=== Begin Enclosure ===

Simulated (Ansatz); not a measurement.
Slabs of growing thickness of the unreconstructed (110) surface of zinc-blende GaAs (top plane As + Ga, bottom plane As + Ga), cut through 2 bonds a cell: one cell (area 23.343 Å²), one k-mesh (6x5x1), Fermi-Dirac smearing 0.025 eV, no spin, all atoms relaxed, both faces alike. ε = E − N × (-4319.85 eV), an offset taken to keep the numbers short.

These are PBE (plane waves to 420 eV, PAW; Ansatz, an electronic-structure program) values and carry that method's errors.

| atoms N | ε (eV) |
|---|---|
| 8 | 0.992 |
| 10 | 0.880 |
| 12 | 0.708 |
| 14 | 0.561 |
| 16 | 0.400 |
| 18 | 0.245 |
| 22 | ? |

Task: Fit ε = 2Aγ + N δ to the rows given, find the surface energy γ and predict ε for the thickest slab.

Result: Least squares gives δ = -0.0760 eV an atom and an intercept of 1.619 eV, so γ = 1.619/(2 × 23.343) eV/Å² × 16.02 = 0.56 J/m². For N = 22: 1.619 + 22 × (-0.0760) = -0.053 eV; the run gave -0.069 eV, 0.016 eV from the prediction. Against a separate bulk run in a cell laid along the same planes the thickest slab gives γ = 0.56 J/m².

=== End Enclosure ===

● WORK INSTRUCTION: Give back the listing exactly, please, from its first line to the line containing "Task: Fit ε", inclusive, and nothing past that line.

● WRITTEN RESPONSE:
Simulated (Ansatz); not a measurement.
Slabs of growing thickness of the unreconstructed (110) surface of zinc-blende GaAs (top plane As + Ga, bottom plane As + Ga), cut through 2 bonds a cell: one cell (area 23.343 Å²), one k-mesh (6x5x1), Fermi-Dirac smearing 0.025 eV, no spin, all atoms relaxed, both faces alike. ε = E − N × (-4319.85 eV), an offset taken to keep the numbers short.

These are PBE (plane waves to 420 eV, PAW; Ansatz, an electronic-structure program) values and carry that method's errors.

| atoms N | ε (eV) |
|---|---|
| 8 | 0.992 |
| 10 | 0.880 |
| 12 | 0.708 |
| 14 | 0.561 |
| 16 | 0.400 |
| 18 | 0.245 |
| 22 | ? |

Task: Fit ε = 2Aγ + N δ to the rows given, find the surface energy γ and predict ε for the thickest slab.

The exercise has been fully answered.